» WORK ITEM
Transcribe exactly the lines that begin the material and continue through the line containing "tblite 0.8.0 and". Leave out whatever follows.

● ● ● ●

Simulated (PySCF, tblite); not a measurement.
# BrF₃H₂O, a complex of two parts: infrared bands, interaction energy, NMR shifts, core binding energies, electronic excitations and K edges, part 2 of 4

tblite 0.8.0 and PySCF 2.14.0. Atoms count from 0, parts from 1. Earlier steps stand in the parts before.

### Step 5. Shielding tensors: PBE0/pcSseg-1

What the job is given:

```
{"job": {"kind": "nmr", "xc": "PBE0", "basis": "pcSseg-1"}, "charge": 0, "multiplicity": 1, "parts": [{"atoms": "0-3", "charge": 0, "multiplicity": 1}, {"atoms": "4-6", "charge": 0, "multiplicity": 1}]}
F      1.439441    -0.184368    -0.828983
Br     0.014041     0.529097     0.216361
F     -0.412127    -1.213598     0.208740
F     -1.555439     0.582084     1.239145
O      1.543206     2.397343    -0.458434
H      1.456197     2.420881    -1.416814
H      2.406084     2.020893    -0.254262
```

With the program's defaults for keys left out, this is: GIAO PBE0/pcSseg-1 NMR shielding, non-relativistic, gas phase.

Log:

● ● ● ●

» WRITTEN RESPONSE
Simulated (PySCF, tblite); not a measurement.
# BrF₃H₂O, a complex of two parts: infrared bands, interaction energy, NMR shifts, core binding energies, electronic excitations and K edges, part 2 of 4

tblite 0.8.0 and PySCF 2.14.0. Atoms count from 0, parts from 1. Earlier steps stand in the parts before.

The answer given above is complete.